═══ Supplied material ═══

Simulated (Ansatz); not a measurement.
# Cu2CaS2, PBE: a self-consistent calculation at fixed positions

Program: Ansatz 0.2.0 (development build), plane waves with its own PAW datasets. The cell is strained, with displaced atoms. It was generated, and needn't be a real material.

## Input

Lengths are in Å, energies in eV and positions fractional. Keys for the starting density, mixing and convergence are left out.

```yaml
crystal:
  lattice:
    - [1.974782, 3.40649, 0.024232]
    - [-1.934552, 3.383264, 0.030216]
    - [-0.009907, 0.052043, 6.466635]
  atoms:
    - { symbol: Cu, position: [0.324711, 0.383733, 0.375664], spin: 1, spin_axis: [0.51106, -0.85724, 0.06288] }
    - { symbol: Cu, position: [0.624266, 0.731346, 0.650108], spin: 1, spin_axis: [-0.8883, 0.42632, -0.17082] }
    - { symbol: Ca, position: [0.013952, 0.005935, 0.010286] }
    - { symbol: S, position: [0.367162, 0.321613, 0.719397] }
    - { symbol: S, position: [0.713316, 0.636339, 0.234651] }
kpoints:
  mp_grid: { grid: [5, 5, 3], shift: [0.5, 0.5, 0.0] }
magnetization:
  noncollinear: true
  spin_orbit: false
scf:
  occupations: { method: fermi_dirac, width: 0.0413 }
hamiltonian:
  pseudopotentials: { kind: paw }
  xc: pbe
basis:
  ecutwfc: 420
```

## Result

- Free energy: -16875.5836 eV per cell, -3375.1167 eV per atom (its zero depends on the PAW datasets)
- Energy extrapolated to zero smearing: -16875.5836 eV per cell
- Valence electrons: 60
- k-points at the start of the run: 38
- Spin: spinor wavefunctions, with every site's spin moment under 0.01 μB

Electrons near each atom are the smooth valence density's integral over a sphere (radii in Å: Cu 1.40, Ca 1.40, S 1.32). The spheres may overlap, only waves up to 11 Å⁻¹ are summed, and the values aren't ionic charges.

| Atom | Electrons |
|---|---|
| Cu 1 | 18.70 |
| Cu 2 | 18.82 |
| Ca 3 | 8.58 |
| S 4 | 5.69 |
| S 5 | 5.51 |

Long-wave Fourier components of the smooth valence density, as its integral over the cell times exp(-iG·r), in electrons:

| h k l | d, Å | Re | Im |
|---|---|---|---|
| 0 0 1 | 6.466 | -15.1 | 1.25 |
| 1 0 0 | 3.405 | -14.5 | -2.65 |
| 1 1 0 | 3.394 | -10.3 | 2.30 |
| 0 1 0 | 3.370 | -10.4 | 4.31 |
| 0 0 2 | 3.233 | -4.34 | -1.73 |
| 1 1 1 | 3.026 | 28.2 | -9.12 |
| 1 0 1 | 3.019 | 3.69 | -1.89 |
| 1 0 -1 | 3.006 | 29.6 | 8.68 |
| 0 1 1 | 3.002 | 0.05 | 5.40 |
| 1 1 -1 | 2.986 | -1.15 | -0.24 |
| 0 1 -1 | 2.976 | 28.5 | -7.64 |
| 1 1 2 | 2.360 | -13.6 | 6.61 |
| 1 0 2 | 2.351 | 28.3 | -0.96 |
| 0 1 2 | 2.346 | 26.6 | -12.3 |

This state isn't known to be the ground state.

═══

Transcribe the records above exactly, from the opening line down to and including the line with "# Cu2CaS2, PBE: a".

Exercise answer ->
Simulated (Ansatz); not a measurement.
# Cu2CaS2, PBE: a self-consistent calculation at fixed positions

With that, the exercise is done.